*** Block opens ***
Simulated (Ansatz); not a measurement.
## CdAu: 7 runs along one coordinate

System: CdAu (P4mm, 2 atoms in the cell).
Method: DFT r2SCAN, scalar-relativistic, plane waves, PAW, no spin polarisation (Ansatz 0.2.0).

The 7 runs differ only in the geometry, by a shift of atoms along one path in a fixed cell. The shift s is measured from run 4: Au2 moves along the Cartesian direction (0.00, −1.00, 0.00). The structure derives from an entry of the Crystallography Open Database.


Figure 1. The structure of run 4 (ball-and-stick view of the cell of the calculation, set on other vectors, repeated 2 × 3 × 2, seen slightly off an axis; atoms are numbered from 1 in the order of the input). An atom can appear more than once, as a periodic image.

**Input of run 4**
*** Block closes ***

Work item:
An exact copy of all the records is the expected answer.

Answer box:
Simulated (Ansatz); not a measurement.
## CdAu: 7 runs along one coordinate

System: CdAu (P4mm, 2 atoms in the cell).
Method: DFT r2SCAN, scalar-relativistic, plane waves, PAW, no spin polarisation (Ansatz 0.2.0).

The 7 runs differ only in the geometry, by a shift of atoms along one path in a fixed cell. The shift s is measured from run 4: Au2 moves along the Cartesian direction (0.00, −1.00, 0.00). The structure derives from an entry of the Crystallography Open Database.


Figure 1. The structure of run 4 (ball-and-stick view of the cell of the calculation, set on other vectors, repeated 2 × 3 × 2, seen slightly off an axis; atoms are numbered from 1 in the order of the input). An atom can appear more than once, as a periodic image.

**Input of run 4**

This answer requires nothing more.